Work instruction ->
Below are records; repeat them all exactly.

== == ==
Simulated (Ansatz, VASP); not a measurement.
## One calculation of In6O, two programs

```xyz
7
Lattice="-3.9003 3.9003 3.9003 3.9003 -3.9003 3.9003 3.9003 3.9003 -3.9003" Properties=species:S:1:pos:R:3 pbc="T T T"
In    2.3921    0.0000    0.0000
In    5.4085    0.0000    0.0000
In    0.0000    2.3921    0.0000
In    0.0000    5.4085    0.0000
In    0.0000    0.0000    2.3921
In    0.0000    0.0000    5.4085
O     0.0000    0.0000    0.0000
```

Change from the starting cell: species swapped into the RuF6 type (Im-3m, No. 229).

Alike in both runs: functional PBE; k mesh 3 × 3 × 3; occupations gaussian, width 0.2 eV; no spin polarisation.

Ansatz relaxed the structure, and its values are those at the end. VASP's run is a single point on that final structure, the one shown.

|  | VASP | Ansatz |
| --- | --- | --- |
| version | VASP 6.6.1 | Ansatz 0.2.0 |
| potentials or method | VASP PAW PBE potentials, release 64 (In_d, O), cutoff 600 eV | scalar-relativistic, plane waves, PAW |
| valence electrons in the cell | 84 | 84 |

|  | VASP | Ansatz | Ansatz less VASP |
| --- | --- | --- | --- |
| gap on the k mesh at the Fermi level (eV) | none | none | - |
== == ==

Worked solution ->
Simulated (Ansatz, VASP); not a measurement.
## One calculation of In6O, two programs

```xyz
7
Lattice="-3.9003 3.9003 3.9003 3.9003 -3.9003 3.9003 3.9003 3.9003 -3.9003" Properties=species:S:1:pos:R:3 pbc="T T T"
In    2.3921    0.0000    0.0000
In    5.4085    0.0000    0.0000
In    0.0000    2.3921    0.0000
In    0.0000    5.4085    0.0000
In    0.0000    0.0000    2.3921
In    0.0000    0.0000    5.4085
O     0.0000    0.0000    0.0000
```

Change from the starting cell: species swapped into the RuF6 type (Im-3m, No. 229).

Alike in both runs: functional PBE; k mesh 3 × 3 × 3; occupations gaussian, width 0.2 eV; no spin polarisation.

Ansatz relaxed the structure, and its values are those at the end. VASP's run is a single point on that final structure, the one shown.

|  | VASP | Ansatz |
| --- | --- | --- |
| version | VASP 6.6.1 | Ansatz 0.2.0 |
| potentials or method | VASP PAW PBE potentials, release 64 (In_d, O), cutoff 600 eV | scalar-relativistic, plane waves, PAW |
| valence electrons in the cell | 84 | 84 |

|  | VASP | Ansatz | Ansatz less VASP |
| --- | --- | --- | --- |
| gap on the k mesh at the Fermi level (eV) | none | none | - |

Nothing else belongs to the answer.